REQUIREMENT - Repeat the whole listing exactly as written.

------------------------------------
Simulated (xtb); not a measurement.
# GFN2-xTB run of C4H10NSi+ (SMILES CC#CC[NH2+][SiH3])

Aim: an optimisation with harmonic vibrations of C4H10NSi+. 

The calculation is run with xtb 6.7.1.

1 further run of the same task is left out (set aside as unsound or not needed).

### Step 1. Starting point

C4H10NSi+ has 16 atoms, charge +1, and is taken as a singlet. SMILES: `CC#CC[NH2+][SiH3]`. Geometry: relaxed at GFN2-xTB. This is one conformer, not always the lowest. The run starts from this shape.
------------------------------------

SOLUTION -
Simulated (xtb); not a measurement.
# GFN2-xTB run of C4H10NSi+ (SMILES CC#CC[NH2+][SiH3])

Aim: an optimisation with harmonic vibrations of C4H10NSi+. 

The calculation is run with xtb 6.7.1.

1 further run of the same task is left out (set aside as unsound or not needed).

### Step 1. Starting point

C4H10NSi+ has 16 atoms, charge +1, and is taken as a singlet. SMILES: `CC#CC[NH2+][SiH3]`. Geometry: relaxed at GFN2-xTB. This is one conformer, not always the lowest. The run starts from this shape.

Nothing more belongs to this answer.